(Exercise) Would you restate the entries below word for word, starting at the first line and ending with the one that has "The input as"?

--

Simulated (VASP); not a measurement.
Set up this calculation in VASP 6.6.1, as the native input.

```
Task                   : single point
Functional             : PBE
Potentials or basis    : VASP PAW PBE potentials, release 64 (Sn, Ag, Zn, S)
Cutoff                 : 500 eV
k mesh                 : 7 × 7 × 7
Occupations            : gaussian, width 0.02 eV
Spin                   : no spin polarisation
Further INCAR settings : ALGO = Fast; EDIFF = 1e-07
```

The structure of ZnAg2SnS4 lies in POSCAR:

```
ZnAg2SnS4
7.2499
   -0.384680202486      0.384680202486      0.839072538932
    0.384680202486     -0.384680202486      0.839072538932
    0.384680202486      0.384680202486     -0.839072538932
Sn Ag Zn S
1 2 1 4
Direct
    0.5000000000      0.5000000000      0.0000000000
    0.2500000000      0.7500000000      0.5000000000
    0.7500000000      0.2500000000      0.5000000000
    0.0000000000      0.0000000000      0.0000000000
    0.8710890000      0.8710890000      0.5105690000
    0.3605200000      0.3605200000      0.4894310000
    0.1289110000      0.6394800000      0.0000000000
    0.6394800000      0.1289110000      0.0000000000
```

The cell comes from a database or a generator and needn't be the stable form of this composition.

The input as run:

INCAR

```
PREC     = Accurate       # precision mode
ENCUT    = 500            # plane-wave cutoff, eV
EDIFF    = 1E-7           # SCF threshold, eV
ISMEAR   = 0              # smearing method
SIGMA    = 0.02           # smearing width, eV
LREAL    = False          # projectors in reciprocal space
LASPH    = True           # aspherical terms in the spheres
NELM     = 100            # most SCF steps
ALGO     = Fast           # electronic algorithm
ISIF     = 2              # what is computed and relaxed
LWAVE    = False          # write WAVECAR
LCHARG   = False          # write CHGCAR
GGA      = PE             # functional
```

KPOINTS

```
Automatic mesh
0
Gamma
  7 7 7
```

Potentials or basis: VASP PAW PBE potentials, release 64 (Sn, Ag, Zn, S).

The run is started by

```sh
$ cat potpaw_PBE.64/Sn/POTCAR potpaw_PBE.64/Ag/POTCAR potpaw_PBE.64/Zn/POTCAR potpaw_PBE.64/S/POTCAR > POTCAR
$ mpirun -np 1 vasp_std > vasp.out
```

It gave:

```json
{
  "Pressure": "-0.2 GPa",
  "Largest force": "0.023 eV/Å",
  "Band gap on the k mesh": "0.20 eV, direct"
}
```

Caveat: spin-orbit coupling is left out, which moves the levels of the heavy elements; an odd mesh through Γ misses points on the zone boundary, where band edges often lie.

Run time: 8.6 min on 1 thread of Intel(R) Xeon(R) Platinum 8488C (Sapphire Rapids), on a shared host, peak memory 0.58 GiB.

--

(Worked solution)
Simulated (VASP); not a measurement.
Set up this calculation in VASP 6.6.1, as the native input.

```
Task                   : single point
Functional             : PBE
Potentials or basis    : VASP PAW PBE potentials, release 64 (Sn, Ag, Zn, S)
Cutoff                 : 500 eV
k mesh                 : 7 × 7 × 7
Occupations            : gaussian, width 0.02 eV
Spin                   : no spin polarisation
Further INCAR settings : ALGO = Fast; EDIFF = 1e-07
```

The structure of ZnAg2SnS4 lies in POSCAR:

```
ZnAg2SnS4
7.2499
   -0.384680202486      0.384680202486      0.839072538932
    0.384680202486     -0.384680202486      0.839072538932
    0.384680202486      0.384680202486     -0.839072538932
Sn Ag Zn S
1 2 1 4
Direct
    0.5000000000      0.5000000000      0.0000000000
    0.2500000000      0.7500000000      0.5000000000
    0.7500000000      0.2500000000      0.5000000000
    0.0000000000      0.0000000000      0.0000000000
    0.8710890000      0.8710890000      0.5105690000
    0.3605200000      0.3605200000      0.4894310000
    0.1289110000      0.6394800000      0.0000000000
    0.6394800000      0.1289110000      0.0000000000
```

The cell comes from a database or a generator and needn't be the stable form of this composition.

The input as run:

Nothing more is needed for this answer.